Activity:
A line below contains "5 | 17.42 |", and a later one contains "8 | 17.42 |". Repeat both, with every line between them, exactly.

Study material:
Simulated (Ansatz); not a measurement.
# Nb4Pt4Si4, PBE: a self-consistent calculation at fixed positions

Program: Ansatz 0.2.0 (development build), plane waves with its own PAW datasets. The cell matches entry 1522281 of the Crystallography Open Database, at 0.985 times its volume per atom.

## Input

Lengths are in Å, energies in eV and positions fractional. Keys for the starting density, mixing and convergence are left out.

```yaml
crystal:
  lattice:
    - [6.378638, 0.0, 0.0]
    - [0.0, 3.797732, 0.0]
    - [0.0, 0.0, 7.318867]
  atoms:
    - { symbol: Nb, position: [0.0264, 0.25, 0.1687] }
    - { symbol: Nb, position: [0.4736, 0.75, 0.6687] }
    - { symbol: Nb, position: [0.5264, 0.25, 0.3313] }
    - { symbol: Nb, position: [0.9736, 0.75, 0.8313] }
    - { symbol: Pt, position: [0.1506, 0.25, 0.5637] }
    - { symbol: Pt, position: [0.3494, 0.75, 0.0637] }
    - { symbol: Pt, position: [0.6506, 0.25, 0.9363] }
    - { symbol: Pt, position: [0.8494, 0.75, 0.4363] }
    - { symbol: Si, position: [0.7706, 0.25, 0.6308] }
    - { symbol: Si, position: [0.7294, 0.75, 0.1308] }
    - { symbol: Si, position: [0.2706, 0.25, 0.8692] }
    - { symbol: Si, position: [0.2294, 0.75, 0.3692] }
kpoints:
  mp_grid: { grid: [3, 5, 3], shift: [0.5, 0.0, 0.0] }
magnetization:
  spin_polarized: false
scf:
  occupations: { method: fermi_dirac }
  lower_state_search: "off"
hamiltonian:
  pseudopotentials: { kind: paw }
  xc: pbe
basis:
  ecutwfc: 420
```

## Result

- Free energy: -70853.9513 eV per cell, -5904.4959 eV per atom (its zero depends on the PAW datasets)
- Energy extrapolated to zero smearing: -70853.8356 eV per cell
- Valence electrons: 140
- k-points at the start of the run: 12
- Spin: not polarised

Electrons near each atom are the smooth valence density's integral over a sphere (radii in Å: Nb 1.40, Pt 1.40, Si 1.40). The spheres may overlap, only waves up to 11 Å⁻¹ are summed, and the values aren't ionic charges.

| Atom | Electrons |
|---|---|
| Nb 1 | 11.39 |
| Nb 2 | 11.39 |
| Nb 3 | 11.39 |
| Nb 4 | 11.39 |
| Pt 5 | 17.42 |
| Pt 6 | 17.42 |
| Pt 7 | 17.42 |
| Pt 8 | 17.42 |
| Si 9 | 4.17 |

Answer area:
| Pt 5 | 17.42 |
| Pt 6 | 17.42 |
| Pt 7 | 17.42 |
| Pt 8 | 17.42 |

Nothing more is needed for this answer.